◆ **Activity**
Looking at the listing below, retype exactly the lines starting at the one containing "- Free energy: -27325.9884" and ending at the one containing "- k-points at the start of the run: 48", both included, and nothing else.

◆ **Raw data**
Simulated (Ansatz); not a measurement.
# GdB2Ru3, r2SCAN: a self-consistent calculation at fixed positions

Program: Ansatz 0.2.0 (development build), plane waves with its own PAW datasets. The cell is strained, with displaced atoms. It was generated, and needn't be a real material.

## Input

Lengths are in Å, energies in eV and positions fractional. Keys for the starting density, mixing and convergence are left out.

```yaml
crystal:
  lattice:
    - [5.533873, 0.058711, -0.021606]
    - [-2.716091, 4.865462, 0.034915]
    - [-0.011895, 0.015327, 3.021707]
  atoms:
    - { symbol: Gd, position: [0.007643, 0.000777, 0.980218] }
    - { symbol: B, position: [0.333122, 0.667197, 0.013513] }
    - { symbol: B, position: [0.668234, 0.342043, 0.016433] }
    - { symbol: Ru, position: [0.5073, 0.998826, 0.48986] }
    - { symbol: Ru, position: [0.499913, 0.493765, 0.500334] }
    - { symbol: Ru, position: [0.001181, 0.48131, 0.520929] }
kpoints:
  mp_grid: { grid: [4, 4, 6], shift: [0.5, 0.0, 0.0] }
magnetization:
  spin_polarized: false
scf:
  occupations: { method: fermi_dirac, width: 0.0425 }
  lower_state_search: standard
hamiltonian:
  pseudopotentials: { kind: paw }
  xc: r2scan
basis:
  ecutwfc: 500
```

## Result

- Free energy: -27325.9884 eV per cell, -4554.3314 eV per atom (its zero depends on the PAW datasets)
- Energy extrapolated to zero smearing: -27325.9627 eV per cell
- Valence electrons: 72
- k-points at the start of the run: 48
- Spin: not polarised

◆ **Exercise answer**
- Free energy: -27325.9884 eV per cell, -4554.3314 eV per atom (its zero depends on the PAW datasets)
- Energy extrapolated to zero smearing: -27325.9627 eV per cell
- Valence electrons: 72
- k-points at the start of the run: 48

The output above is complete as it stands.